**Work order:**
Copy each of the records exactly; leave nothing out.

**Data listing:**
════════
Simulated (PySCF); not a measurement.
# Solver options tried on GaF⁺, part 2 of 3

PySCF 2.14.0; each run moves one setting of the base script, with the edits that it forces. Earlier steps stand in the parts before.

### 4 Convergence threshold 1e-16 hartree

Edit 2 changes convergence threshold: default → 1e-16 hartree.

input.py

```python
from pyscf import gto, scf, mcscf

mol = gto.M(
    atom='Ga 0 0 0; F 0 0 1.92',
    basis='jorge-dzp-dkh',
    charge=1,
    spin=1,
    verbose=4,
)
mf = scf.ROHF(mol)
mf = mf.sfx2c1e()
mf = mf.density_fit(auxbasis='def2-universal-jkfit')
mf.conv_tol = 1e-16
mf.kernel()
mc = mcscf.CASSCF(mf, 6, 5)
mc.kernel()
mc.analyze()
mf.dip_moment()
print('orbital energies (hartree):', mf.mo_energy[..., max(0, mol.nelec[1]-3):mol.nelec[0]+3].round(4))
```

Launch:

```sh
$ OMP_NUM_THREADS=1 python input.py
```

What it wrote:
════════

**Expected answer:**
Simulated (PySCF); not a measurement.
# Solver options tried on GaF⁺, part 2 of 3

PySCF 2.14.0; each run moves one setting of the base script, with the edits that it forces. Earlier steps stand in the parts before.

### 4 Convergence threshold 1e-16 hartree

Edit 2 changes convergence threshold: default → 1e-16 hartree.

input.py

```python
from pyscf import gto, scf, mcscf

mol = gto.M(
    atom='Ga 0 0 0; F 0 0 1.92',
    basis='jorge-dzp-dkh',
    charge=1,
    spin=1,
    verbose=4,
)
mf = scf.ROHF(mol)
mf = mf.sfx2c1e()
mf = mf.density_fit(auxbasis='def2-universal-jkfit')
mf.conv_tol = 1e-16
mf.kernel()
mc = mcscf.CASSCF(mf, 6, 5)
mc.kernel()
mc.analyze()
mf.dip_moment()
print('orbital energies (hartree):', mf.mo_energy[..., max(0, mol.nelec[1]-3):mol.nelec[0]+3].round(4))
```

Launch:

```sh
$ OMP_NUM_THREADS=1 python input.py
```

What it wrote:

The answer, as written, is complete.